════════

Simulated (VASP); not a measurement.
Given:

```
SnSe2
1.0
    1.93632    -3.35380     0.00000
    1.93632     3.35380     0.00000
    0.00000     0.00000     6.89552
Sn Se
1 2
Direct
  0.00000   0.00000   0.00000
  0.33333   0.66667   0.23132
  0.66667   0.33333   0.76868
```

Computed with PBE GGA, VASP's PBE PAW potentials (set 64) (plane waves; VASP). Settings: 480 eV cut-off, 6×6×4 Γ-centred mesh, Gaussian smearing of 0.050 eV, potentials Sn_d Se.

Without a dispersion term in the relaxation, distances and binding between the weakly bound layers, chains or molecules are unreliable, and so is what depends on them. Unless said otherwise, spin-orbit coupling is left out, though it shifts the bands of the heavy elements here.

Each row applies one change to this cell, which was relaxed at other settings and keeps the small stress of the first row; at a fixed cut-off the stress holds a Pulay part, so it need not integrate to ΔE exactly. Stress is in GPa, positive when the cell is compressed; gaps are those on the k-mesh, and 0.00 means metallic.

════════

▸ Work order
Please return every line from the first one in the records above down to the line containing "Without a dispersion", including both, exactly as written and nothing more.

▸ Exercise answer
Simulated (VASP); not a measurement.
Given:

```
SnSe2
1.0
    1.93632    -3.35380     0.00000
    1.93632     3.35380     0.00000
    0.00000     0.00000     6.89552
Sn Se
1 2
Direct
  0.00000   0.00000   0.00000
  0.33333   0.66667   0.23132
  0.66667   0.33333   0.76868
```

Computed with PBE GGA, VASP's PBE PAW potentials (set 64) (plane waves; VASP). Settings: 480 eV cut-off, 6×6×4 Γ-centred mesh, Gaussian smearing of 0.050 eV, potentials Sn_d Se.

Without a dispersion term in the relaxation, distances and binding between the weakly bound layers, chains or molecules are unreliable, and so is what depends on them. Unless said otherwise, spin-orbit coupling is left out, though it shifts the bands of the heavy elements here.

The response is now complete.